• _Activity_:
From the first entry to the last, copy the material exactly as it stands.

• _Record extracts_:
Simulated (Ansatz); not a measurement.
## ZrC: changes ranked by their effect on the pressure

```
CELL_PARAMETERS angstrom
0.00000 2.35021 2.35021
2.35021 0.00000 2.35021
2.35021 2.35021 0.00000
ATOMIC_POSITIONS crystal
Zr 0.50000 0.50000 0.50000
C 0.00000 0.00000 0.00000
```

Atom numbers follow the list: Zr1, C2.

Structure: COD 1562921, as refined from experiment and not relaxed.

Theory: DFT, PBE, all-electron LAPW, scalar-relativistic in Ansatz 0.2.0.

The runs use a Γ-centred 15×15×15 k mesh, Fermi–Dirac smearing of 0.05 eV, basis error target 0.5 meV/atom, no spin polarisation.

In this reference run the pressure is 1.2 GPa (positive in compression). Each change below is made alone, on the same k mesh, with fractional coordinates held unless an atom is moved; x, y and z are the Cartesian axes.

• _Solution_:
Simulated (Ansatz); not a measurement.
## ZrC: changes ranked by their effect on the pressure

```
CELL_PARAMETERS angstrom
0.00000 2.35021 2.35021
2.35021 0.00000 2.35021
2.35021 2.35021 0.00000
ATOMIC_POSITIONS crystal
Zr 0.50000 0.50000 0.50000
C 0.00000 0.00000 0.00000
```

Atom numbers follow the list: Zr1, C2.

Structure: COD 1562921, as refined from experiment and not relaxed.

Theory: DFT, PBE, all-electron LAPW, scalar-relativistic in Ansatz 0.2.0.

The runs use a Γ-centred 15×15×15 k mesh, Fermi–Dirac smearing of 0.05 eV, basis error target 0.5 meV/atom, no spin polarisation.

In this reference run the pressure is 1.2 GPa (positive in compression). Each change below is made alone, on the same k mesh, with fractional coordinates held unless an atom is moved; x, y and z are the Cartesian axes.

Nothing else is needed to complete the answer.